## Information
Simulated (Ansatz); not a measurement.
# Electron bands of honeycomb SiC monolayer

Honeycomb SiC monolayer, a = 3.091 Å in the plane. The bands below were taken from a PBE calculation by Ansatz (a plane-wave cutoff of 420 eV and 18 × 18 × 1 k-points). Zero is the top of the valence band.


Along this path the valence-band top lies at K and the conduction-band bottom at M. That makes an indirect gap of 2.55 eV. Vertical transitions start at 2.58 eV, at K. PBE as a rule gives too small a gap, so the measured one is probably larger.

## Exercise
Reproduce exactly the lines from the beginning of the entries above up to and including the line that contains "Honeycomb SiC monolayer, a".

## Expected answer
Simulated (Ansatz); not a measurement.
# Electron bands of honeycomb SiC monolayer

Honeycomb SiC monolayer, a = 3.091 Å in the plane. The bands below were taken from a PBE calculation by Ansatz (a plane-wave cutoff of 420 eV and 18 × 18 × 1 k-points). Zero is the top of the valence band.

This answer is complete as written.